Output everything in the listing exactly.

- - -

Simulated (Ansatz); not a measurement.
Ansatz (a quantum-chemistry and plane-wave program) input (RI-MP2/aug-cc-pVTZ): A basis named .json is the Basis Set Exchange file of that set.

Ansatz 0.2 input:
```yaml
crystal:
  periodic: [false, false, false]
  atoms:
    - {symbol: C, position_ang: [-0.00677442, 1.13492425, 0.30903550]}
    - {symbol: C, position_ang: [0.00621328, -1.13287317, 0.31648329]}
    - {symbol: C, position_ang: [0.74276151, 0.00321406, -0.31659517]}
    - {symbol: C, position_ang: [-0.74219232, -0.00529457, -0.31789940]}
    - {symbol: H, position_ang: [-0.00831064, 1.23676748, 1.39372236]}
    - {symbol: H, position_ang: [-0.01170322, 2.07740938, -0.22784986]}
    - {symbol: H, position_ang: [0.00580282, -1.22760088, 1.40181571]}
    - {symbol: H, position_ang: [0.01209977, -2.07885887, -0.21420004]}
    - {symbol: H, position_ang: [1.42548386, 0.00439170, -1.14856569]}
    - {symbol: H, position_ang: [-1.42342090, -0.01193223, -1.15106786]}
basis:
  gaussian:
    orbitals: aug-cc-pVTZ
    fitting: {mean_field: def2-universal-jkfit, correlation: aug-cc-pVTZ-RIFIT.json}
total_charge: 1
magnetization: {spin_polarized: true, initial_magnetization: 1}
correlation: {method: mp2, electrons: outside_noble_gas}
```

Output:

- - -

WORKED SOLUTION:
Simulated (Ansatz); not a measurement.
Ansatz (a quantum-chemistry and plane-wave program) input (RI-MP2/aug-cc-pVTZ): A basis named .json is the Basis Set Exchange file of that set.

Ansatz 0.2 input:
```yaml
crystal:
  periodic: [false, false, false]
  atoms:
    - {symbol: C, position_ang: [-0.00677442, 1.13492425, 0.30903550]}
    - {symbol: C, position_ang: [0.00621328, -1.13287317, 0.31648329]}
    - {symbol: C, position_ang: [0.74276151, 0.00321406, -0.31659517]}
    - {symbol: C, position_ang: [-0.74219232, -0.00529457, -0.31789940]}
    - {symbol: H, position_ang: [-0.00831064, 1.23676748, 1.39372236]}
    - {symbol: H, position_ang: [-0.01170322, 2.07740938, -0.22784986]}
    - {symbol: H, position_ang: [0.00580282, -1.22760088, 1.40181571]}
    - {symbol: H, position_ang: [0.01209977, -2.07885887, -0.21420004]}
    - {symbol: H, position_ang: [1.42548386, 0.00439170, -1.14856569]}
    - {symbol: H, position_ang: [-1.42342090, -0.01193223, -1.15106786]}
basis:
  gaussian:
    orbitals: aug-cc-pVTZ
    fitting: {mean_field: def2-universal-jkfit, correlation: aug-cc-pVTZ-RIFIT.json}
total_charge: 1
magnetization: {spin_polarized: true, initial_magnetization: 1}
correlation: {method: mp2, electrons: outside_noble_gas}
```

Output:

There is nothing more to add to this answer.